PROVIDED INFORMATION:
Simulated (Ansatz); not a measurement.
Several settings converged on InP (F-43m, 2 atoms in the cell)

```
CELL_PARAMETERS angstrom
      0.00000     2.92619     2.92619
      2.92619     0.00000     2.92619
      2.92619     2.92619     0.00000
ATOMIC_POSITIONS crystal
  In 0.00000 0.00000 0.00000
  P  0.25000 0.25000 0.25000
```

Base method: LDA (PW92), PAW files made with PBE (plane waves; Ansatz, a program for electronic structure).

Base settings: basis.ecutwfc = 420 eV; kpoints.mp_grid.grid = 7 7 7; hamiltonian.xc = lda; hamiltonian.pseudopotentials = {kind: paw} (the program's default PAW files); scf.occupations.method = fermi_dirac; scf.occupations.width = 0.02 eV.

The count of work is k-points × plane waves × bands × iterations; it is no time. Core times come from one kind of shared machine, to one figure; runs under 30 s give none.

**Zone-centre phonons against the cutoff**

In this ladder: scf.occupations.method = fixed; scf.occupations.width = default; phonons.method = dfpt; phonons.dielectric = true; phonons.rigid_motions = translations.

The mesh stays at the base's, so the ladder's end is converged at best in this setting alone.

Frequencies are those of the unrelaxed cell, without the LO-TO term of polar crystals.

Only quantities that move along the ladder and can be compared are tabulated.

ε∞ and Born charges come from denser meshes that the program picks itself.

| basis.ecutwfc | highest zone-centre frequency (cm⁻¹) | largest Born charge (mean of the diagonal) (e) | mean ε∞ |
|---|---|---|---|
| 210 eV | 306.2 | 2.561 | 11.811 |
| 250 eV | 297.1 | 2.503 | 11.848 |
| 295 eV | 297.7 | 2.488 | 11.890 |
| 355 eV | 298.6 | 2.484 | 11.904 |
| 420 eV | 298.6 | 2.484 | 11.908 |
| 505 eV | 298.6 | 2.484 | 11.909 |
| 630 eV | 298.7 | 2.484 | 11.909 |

WORK ORDER:
Output the records above exactly, from their first line through the line that contains "Base settings: basis.ecutwfc", and add nothing.

ANSWER SECTION:
Simulated (Ansatz); not a measurement.
Several settings converged on InP (F-43m, 2 atoms in the cell)

```
CELL_PARAMETERS angstrom
      0.00000     2.92619     2.92619
      2.92619     0.00000     2.92619
      2.92619     2.92619     0.00000
ATOMIC_POSITIONS crystal
  In 0.00000 0.00000 0.00000
  P  0.25000 0.25000 0.25000
```

Base method: LDA (PW92), PAW files made with PBE (plane waves; Ansatz, a program for electronic structure).

Base settings: basis.ecutwfc = 420 eV; kpoints.mp_grid.grid = 7 7 7; hamiltonian.xc = lda; hamiltonian.pseudopotentials = {kind: paw} (the program's default PAW files); scf.occupations.method = fermi_dirac; scf.occupations.width = 0.02 eV.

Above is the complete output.